◆ WORK REQUEST:
Please print the whole listing below exactly as it stands.

▬▬▬
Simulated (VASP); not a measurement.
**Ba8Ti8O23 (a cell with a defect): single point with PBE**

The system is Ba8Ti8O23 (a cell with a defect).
▬▬▬

◆ ANSWER BOX:
Simulated (VASP); not a measurement.
**Ba8Ti8O23 (a cell with a defect): single point with PBE**

The system is Ba8Ti8O23 (a cell with a defect).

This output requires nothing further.